→ Records shown
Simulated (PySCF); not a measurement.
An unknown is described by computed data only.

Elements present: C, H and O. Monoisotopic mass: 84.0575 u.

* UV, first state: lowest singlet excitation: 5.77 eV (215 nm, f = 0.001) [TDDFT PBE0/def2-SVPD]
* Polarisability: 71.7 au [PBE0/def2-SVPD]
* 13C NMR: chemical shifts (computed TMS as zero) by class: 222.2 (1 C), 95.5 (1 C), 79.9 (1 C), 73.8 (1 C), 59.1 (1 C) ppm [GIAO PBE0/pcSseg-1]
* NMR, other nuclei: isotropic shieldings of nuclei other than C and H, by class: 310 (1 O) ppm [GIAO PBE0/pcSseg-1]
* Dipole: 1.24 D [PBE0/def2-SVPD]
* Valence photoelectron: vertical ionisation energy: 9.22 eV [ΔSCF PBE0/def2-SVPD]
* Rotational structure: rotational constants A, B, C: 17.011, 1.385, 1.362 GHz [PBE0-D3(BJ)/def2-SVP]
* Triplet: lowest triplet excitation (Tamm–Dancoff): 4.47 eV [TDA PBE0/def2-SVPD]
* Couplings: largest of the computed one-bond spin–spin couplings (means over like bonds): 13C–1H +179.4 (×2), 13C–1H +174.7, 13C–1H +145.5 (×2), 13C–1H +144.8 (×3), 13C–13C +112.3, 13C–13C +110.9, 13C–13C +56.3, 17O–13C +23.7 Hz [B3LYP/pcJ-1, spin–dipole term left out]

→ Action item
Starting at the top of the listing above, repeat every line exactly until the line that contains "eV [TDA PBE0/def2-SVPD]" has been repeated too.

→ Response box
Simulated (PySCF); not a measurement.
An unknown is described by computed data only.

Elements present: C, H and O. Monoisotopic mass: 84.0575 u.

* UV, first state: lowest singlet excitation: 5.77 eV (215 nm, f = 0.001) [TDDFT PBE0/def2-SVPD]
* Polarisability: 71.7 au [PBE0/def2-SVPD]
* 13C NMR: chemical shifts (computed TMS as zero) by class: 222.2 (1 C), 95.5 (1 C), 79.9 (1 C), 73.8 (1 C), 59.1 (1 C) ppm [GIAO PBE0/pcSseg-1]
* NMR, other nuclei: isotropic shieldings of nuclei other than C and H, by class: 310 (1 O) ppm [GIAO PBE0/pcSseg-1]
* Dipole: 1.24 D [PBE0/def2-SVPD]
* Valence photoelectron: vertical ionisation energy: 9.22 eV [ΔSCF PBE0/def2-SVPD]
* Rotational structure: rotational constants A, B, C: 17.011, 1.385, 1.362 GHz [PBE0-D3(BJ)/def2-SVP]
* Triplet: lowest triplet excitation (Tamm–Dancoff): 4.47 eV [TDA PBE0/def2-SVPD]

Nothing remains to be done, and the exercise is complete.